# GIVEN RECORDS
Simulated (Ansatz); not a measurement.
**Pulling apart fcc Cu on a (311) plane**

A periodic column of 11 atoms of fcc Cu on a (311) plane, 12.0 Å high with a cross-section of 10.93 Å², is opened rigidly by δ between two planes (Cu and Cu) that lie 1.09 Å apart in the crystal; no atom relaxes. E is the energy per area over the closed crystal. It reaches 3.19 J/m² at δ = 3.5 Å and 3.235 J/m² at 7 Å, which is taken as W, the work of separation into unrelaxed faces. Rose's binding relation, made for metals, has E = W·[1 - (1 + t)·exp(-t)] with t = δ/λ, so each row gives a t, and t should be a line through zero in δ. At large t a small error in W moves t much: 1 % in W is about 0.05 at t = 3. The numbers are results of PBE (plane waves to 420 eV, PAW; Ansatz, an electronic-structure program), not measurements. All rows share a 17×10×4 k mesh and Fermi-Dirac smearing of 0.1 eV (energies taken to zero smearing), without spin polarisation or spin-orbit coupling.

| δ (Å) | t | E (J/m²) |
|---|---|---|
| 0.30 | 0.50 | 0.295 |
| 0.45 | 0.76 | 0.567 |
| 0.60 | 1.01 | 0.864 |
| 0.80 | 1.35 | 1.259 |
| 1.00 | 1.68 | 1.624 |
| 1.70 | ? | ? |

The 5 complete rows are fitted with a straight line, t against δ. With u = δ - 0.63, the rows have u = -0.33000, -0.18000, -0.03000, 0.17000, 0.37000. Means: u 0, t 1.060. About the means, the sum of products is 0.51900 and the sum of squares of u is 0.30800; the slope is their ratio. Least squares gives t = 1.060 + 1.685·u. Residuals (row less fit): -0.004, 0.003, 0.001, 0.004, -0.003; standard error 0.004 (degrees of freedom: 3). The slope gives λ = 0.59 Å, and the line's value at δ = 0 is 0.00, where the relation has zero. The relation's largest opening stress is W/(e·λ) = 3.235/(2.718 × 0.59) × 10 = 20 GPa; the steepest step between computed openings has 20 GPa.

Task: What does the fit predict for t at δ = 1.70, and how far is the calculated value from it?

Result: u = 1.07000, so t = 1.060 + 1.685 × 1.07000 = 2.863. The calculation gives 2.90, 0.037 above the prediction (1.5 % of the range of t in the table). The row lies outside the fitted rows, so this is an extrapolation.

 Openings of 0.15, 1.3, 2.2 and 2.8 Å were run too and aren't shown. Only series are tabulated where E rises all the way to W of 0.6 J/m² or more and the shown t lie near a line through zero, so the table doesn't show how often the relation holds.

# WORK REQUEST
Reproduce the material above exactly, beginning at its first line and ending with the line that holds "a (311) plane**". Include nothing else.

# YOUR SOLUTION
Simulated (Ansatz); not a measurement.
**Pulling apart fcc Cu on a (311) plane**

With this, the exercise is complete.